%%
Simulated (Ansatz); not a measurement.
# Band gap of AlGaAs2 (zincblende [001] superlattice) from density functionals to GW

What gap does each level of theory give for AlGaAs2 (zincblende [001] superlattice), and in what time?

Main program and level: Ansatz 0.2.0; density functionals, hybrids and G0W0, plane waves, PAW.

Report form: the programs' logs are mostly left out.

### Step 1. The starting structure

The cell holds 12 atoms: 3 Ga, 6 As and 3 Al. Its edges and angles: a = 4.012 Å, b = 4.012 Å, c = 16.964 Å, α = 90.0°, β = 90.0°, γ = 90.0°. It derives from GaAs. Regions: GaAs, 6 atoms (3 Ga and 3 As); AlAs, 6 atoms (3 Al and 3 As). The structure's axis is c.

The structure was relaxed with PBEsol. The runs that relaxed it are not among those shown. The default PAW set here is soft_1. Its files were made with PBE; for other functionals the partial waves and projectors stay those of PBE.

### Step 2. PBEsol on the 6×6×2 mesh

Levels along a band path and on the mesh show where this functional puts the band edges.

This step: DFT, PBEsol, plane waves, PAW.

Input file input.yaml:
%%

Action item:
The lines above starting at the one that contains "Levels along a" and ending at the one that contains "This step: DFT, PBEsol, plane waves, PAW." must be transcribed exactly, and no other lines may appear.

Exercise solution:
Levels along a band path and on the mesh show where this functional puts the band edges.

This step: DFT, PBEsol, plane waves, PAW.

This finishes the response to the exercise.